• _Extracted records_:
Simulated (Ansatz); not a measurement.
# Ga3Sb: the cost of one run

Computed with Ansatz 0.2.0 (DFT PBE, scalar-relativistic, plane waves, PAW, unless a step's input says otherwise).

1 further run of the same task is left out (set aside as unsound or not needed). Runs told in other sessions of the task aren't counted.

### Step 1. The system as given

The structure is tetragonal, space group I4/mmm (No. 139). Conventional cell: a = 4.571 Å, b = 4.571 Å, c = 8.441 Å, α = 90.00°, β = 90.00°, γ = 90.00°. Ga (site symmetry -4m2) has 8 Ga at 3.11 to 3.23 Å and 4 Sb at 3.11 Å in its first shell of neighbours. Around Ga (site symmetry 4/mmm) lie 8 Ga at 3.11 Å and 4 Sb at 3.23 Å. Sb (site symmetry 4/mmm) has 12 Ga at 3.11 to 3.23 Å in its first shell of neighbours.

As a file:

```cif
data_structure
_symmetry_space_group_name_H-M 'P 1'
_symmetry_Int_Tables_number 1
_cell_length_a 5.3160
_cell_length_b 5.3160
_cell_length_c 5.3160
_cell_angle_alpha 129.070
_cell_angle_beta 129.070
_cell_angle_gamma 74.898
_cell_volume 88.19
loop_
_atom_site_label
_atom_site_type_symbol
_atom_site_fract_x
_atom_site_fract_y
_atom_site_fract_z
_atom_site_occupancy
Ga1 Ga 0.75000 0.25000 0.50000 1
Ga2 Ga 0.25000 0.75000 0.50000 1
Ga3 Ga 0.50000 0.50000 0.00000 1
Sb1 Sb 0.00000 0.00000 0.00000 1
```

• _Task item_: From the records above, print only the lines between the one holding "# Ga3Sb: the cost of one run" and the one holding "### Step 1. The system as given", inclusive, exactly as they stand.

• _Written answer_:
# Ga3Sb: the cost of one run

Computed with Ansatz 0.2.0 (DFT PBE, scalar-relativistic, plane waves, PAW, unless a step's input says otherwise).

1 further run of the same task is left out (set aside as unsound or not needed). Runs told in other sessions of the task aren't counted.

### Step 1. The system as given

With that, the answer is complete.